• _Required action_:
Return, in their exact form, the lines that lie between the start of the data below and the line containing "vertical ionisation energy (Delta-SCF): 9.26", with both ends included.

• _Records shown_:
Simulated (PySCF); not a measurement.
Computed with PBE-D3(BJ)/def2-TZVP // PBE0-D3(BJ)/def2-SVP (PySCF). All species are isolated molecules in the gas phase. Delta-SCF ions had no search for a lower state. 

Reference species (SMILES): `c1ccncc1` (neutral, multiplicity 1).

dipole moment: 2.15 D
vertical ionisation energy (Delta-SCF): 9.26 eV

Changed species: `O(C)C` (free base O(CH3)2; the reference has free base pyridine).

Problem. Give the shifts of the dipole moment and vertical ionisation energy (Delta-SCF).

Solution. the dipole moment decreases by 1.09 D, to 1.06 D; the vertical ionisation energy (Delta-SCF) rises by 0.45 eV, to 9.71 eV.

• _Written reply_:
Simulated (PySCF); not a measurement.
Computed with PBE-D3(BJ)/def2-TZVP // PBE0-D3(BJ)/def2-SVP (PySCF). All species are isolated molecules in the gas phase. Delta-SCF ions had no search for a lower state. 

Reference species (SMILES): `c1ccncc1` (neutral, multiplicity 1).

dipole moment: 2.15 D
vertical ionisation energy (Delta-SCF): 9.26 eV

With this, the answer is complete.